What you should output is the data below, unchanged in every character.

+ + + +

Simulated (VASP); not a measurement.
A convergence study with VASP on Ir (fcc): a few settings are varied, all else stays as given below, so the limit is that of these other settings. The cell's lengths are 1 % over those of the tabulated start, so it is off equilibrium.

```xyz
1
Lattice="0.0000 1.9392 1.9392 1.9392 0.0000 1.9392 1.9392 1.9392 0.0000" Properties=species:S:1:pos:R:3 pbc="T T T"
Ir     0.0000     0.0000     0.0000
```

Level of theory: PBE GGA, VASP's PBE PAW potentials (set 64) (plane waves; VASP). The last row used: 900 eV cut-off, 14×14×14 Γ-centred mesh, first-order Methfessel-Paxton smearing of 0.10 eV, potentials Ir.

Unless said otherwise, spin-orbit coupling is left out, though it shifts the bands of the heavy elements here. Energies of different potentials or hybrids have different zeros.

+ + + +

## [Response box]
Simulated (VASP); not a measurement.
A convergence study with VASP on Ir (fcc): a few settings are varied, all else stays as given below, so the limit is that of these other settings. The cell's lengths are 1 % over those of the tabulated start, so it is off equilibrium.

```xyz
1
Lattice="0.0000 1.9392 1.9392 1.9392 0.0000 1.9392 1.9392 1.9392 0.0000" Properties=species:S:1:pos:R:3 pbc="T T T"
Ir     0.0000     0.0000     0.0000
```

Level of theory: PBE GGA, VASP's PBE PAW potentials (set 64) (plane waves; VASP). The last row used: 900 eV cut-off, 14×14×14 Γ-centred mesh, first-order Methfessel-Paxton smearing of 0.10 eV, potentials Ir.

Unless said otherwise, spin-orbit coupling is left out, though it shifts the bands of the heavy elements here. Energies of different potentials or hybrids have different zeros.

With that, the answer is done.